■ Material shown:
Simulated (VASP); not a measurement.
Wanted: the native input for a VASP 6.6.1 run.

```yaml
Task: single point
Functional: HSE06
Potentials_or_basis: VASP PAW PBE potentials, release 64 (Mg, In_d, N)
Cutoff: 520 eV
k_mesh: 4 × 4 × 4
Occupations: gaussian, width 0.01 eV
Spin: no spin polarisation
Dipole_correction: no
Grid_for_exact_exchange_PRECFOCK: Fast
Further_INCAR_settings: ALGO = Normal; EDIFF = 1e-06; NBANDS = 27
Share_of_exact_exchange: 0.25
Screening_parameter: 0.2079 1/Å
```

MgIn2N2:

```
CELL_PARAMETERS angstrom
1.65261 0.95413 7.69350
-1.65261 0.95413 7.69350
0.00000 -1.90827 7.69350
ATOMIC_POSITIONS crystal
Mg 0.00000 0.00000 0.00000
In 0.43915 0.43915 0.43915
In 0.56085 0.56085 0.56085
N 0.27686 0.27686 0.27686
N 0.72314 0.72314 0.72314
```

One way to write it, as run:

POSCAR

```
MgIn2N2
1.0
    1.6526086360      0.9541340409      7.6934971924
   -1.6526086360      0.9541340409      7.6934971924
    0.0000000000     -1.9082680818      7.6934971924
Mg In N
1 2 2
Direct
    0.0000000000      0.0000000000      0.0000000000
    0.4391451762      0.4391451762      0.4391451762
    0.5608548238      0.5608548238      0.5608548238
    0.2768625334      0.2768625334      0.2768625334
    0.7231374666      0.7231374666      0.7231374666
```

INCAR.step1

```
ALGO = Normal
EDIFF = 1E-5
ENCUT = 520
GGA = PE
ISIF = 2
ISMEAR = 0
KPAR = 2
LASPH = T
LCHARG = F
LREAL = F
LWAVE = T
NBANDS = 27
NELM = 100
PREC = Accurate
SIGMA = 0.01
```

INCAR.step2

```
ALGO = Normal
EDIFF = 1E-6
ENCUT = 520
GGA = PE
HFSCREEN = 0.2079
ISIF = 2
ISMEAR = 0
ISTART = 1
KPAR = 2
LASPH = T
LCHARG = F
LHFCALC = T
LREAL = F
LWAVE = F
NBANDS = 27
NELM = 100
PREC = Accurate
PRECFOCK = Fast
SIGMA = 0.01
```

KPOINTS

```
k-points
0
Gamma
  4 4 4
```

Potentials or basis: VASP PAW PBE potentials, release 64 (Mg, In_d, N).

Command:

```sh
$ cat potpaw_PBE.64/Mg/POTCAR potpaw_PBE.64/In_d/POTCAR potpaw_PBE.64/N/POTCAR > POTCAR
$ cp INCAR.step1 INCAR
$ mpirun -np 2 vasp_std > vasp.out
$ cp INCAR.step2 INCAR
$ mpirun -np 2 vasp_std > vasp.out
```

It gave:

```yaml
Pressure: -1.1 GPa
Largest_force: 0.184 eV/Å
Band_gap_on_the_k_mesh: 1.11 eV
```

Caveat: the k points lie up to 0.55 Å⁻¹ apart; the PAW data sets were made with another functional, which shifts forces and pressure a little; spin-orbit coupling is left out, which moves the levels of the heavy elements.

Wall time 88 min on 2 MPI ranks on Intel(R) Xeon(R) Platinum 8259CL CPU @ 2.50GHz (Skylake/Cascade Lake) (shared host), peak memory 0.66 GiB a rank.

■ Activity: In the listing above, find the line containing "Potentials or basis: VASP" and the line containing "Caveat: the k", then quote both, plus every line between them, exactly as written.

■ Your response:
Potentials or basis: VASP PAW PBE potentials, release 64 (Mg, In_d, N).

Command:

```sh
$ cat potpaw_PBE.64/Mg/POTCAR potpaw_PBE.64/In_d/POTCAR potpaw_PBE.64/N/POTCAR > POTCAR
$ cp INCAR.step1 INCAR
$ mpirun -np 2 vasp_std > vasp.out
$ cp INCAR.step2 INCAR
$ mpirun -np 2 vasp_std > vasp.out
```

It gave:

```yaml
Pressure: -1.1 GPa
Largest_force: 0.184 eV/Å
Band_gap_on_the_k_mesh: 1.11 eV
```

Caveat: the k points lie up to 0.55 Å⁻¹ apart; the PAW data sets were made with another functional, which shifts forces and pressure a little; spin-orbit coupling is left out, which moves the levels of the heavy elements.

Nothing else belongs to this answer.